(Supplied information Opens)
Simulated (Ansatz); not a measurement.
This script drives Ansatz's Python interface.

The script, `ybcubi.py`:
(Supplied information Closes)

Assignment:
Keeping every line exactly as it is, copy all the records.

Expected answer:
Simulated (Ansatz); not a measurement.
This script drives Ansatz's Python interface.

The script, `ybcubi.py`:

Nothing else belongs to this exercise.